Of all the entries below, only the lines from the one with "40 | 1.97 |" up to and including the one with "50 | 2.59 |" are to be duplicated exactly.

--- RECORD SET Enclosed Below ---

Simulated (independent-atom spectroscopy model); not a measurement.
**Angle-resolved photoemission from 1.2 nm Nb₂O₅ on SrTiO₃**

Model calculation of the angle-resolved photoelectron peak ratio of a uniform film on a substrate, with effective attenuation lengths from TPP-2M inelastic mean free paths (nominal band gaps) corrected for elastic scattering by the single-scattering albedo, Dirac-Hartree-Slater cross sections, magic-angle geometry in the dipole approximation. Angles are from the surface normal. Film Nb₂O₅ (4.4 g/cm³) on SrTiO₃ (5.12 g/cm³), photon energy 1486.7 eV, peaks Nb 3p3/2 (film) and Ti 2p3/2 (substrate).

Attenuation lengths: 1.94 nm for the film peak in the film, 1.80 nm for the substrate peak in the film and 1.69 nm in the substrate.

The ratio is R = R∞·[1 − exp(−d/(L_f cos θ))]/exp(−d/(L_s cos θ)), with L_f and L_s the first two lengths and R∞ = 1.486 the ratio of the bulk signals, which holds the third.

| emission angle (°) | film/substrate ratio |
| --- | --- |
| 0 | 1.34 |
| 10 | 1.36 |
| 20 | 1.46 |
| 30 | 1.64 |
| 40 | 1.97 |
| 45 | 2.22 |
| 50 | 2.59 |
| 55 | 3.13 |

--- End of Enclosed RECORD SET ---

RESULT:
| 40 | 1.97 |
| 45 | 2.22 |
| 50 | 2.59 |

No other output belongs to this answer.